A line containing "What does the picture show?" appears in the material below. Return exactly every line from the first through that one, and only those.

*** RECORDS PROVIDED ***

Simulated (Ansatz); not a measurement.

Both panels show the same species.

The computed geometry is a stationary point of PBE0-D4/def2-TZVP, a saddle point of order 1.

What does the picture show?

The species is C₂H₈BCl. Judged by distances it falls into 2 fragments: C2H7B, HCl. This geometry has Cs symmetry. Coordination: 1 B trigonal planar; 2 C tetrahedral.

*** End of RECORDS PROVIDED ***

● **TASK ANSWER**
Simulated (Ansatz); not a measurement.

Both panels show the same species.

The computed geometry is a stationary point of PBE0-D4/def2-TZVP, a saddle point of order 1.

What does the picture show?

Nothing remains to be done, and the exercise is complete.